DATASET CONTENT:
---------------
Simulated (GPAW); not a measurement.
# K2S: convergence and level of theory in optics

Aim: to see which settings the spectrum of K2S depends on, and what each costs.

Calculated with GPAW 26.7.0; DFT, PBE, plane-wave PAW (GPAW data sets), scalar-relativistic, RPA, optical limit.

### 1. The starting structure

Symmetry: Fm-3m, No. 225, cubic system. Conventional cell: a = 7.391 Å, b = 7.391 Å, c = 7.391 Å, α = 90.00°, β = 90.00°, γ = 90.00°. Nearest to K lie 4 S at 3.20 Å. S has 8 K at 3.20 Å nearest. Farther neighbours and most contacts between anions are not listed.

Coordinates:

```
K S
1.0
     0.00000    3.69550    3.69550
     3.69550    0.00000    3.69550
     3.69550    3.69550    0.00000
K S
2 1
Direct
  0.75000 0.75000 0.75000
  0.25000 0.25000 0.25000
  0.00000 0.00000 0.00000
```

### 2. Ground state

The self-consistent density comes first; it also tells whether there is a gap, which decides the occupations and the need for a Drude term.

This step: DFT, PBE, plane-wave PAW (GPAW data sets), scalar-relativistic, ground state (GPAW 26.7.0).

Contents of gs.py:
---------------

WORK INSTRUCTION: Among the records above, a stretch begins at the line containing "### 2. Ground state" and ends at the line containing "The self-consistent density". Restate that stretch word for word, and nothing else.

SOLUTION:
### 2. Ground state

The self-consistent density comes first; it also tells whether there is a gap, which decides the occupations and the need for a Drude term.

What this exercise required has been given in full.